### Work request:
In the records below, find the line holding "Its results: band" and the line holding "Problem. The run". Set down both, with every line between them, exactly.

### Extracted records:
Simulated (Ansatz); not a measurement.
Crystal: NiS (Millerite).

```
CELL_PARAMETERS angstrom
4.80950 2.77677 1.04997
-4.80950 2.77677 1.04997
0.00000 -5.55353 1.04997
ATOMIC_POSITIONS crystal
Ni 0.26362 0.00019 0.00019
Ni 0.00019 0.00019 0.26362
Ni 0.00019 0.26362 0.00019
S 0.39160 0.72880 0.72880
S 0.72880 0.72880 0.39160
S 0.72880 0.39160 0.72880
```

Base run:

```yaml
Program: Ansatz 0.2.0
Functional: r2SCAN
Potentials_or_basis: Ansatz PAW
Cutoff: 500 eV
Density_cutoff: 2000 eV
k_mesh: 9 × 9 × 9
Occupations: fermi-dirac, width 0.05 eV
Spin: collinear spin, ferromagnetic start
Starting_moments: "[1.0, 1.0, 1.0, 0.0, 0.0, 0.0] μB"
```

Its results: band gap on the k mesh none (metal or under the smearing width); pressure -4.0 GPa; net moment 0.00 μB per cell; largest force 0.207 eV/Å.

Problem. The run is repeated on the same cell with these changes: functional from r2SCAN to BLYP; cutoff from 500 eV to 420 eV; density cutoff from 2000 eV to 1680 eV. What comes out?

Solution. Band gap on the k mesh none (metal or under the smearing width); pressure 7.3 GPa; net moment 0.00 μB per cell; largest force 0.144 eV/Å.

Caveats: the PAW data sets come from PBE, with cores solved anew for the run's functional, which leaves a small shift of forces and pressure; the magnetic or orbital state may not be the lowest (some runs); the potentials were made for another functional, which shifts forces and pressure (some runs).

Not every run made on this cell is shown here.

### Task answer:
Its results: band gap on the k mesh none (metal or under the smearing width); pressure -4.0 GPa; net moment 0.00 μB per cell; largest force 0.207 eV/Å.

Problem. The run is repeated on the same cell with these changes: functional from r2SCAN to BLYP; cutoff from 500 eV to 420 eV; density cutoff from 2000 eV to 1680 eV. What comes out?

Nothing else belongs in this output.